§ WORK REQUEST
Repeat the listing below in full, keeping each word as given.

※

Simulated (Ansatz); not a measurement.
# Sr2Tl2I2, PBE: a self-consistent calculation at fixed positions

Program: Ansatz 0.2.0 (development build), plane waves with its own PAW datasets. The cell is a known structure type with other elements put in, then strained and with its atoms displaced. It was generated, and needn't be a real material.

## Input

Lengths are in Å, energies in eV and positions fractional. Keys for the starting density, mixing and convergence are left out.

※

§ TASK RESPONSE
Simulated (Ansatz); not a measurement.
# Sr2Tl2I2, PBE: a self-consistent calculation at fixed positions

Program: Ansatz 0.2.0 (development build), plane waves with its own PAW datasets. The cell is a known structure type with other elements put in, then strained and with its atoms displaced. It was generated, and needn't be a real material.

## Input

Lengths are in Å, energies in eV and positions fractional. Keys for the starting density, mixing and convergence are left out.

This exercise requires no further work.